**WORK TASK**
In the entries that follow, the lines from the one with "Set up this" through the one with "The input as" are the ones to write out, exactly and with both ends included. Nothing else should appear.

**EXTRACTED INFORMATION**
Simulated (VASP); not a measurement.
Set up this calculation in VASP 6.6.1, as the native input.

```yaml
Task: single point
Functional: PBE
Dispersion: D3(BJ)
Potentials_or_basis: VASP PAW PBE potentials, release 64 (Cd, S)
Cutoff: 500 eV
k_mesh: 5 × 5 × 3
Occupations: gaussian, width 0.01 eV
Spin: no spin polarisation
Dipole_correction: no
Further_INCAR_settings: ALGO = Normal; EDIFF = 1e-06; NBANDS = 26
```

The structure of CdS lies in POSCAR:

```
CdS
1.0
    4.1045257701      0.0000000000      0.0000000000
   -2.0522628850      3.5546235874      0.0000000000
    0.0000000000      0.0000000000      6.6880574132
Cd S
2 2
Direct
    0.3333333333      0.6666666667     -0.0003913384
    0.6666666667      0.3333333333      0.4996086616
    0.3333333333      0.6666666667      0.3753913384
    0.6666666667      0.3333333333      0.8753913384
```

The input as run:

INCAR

**WRITTEN RESPONSE**
Set up this calculation in VASP 6.6.1, as the native input.

```yaml
Task: single point
Functional: PBE
Dispersion: D3(BJ)
Potentials_or_basis: VASP PAW PBE potentials, release 64 (Cd, S)
Cutoff: 500 eV
k_mesh: 5 × 5 × 3
Occupations: gaussian, width 0.01 eV
Spin: no spin polarisation
Dipole_correction: no
Further_INCAR_settings: ALGO = Normal; EDIFF = 1e-06; NBANDS = 26
```

The structure of CdS lies in POSCAR:

```
CdS
1.0
    4.1045257701      0.0000000000      0.0000000000
   -2.0522628850      3.5546235874      0.0000000000
    0.0000000000      0.0000000000      6.6880574132
Cd S
2 2
Direct
    0.3333333333      0.6666666667     -0.0003913384
    0.6666666667      0.3333333333      0.4996086616
    0.3333333333      0.6666666667      0.3753913384
    0.6666666667      0.3333333333      0.8753913384
```

The input as run:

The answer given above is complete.